*REQUIRED ACTION:* Word for word, copy out the records given below.

==== SOURCE MATERIAL ====

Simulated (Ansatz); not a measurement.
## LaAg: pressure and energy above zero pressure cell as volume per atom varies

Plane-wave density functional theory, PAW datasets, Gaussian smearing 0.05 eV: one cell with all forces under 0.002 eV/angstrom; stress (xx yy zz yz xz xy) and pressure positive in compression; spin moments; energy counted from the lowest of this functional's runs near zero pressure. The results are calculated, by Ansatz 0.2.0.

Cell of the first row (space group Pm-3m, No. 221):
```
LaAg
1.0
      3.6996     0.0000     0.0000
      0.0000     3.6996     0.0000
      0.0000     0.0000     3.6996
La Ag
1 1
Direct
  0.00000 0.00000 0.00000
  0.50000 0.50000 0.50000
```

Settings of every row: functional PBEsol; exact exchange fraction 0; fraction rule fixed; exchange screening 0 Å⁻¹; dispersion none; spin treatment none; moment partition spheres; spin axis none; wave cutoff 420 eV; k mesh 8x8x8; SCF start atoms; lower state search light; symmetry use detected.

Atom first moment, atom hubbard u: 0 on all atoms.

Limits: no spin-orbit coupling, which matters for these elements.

====

*TASK RESULT:*
Simulated (Ansatz); not a measurement.
## LaAg: pressure and energy above zero pressure cell as volume per atom varies

Plane-wave density functional theory, PAW datasets, Gaussian smearing 0.05 eV: one cell with all forces under 0.002 eV/angstrom; stress (xx yy zz yz xz xy) and pressure positive in compression; spin moments; energy counted from the lowest of this functional's runs near zero pressure. The results are calculated, by Ansatz 0.2.0.

Cell of the first row (space group Pm-3m, No. 221):
```
LaAg
1.0
      3.6996     0.0000     0.0000
      0.0000     3.6996     0.0000
      0.0000     0.0000     3.6996
La Ag
1 1
Direct
  0.00000 0.00000 0.00000
  0.50000 0.50000 0.50000
```

Settings of every row: functional PBEsol; exact exchange fraction 0; fraction rule fixed; exchange screening 0 Å⁻¹; dispersion none; spin treatment none; moment partition spheres; spin axis none; wave cutoff 420 eV; k mesh 8x8x8; SCF start atoms; lower state search light; symmetry use detected.

Atom first moment, atom hubbard u: 0 on all atoms.

Limits: no spin-orbit coupling, which matters for these elements.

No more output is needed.